───── GIVEN INFORMATION ─────

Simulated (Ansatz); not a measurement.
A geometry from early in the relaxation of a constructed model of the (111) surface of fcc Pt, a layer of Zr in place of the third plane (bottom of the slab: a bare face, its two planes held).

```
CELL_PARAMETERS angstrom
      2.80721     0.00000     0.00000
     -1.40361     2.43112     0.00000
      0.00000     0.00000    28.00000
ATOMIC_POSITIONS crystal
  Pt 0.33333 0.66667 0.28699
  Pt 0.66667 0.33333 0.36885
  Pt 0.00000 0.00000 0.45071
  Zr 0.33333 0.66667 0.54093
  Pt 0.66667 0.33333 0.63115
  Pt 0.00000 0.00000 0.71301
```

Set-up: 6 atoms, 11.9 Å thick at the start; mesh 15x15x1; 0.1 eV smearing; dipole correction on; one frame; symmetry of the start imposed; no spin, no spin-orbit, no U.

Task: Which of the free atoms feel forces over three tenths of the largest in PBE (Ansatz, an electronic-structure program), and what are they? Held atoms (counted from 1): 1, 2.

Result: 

─────

**WORK TASK:** Within the listing above, give again exactly every line from the line with "Set-up: 6 atoms, 11.9" through the line with "Task: Which of", both included, and no other line.

**EXPECTED ANSWER:**
Set-up: 6 atoms, 11.9 Å thick at the start; mesh 15x15x1; 0.1 eV smearing; dipole correction on; one frame; symmetry of the start imposed; no spin, no spin-orbit, no U.

Task: Which of the free atoms feel forces over three tenths of the largest in PBE (Ansatz, an electronic-structure program), and what are they? Held atoms (counted from 1): 1, 2.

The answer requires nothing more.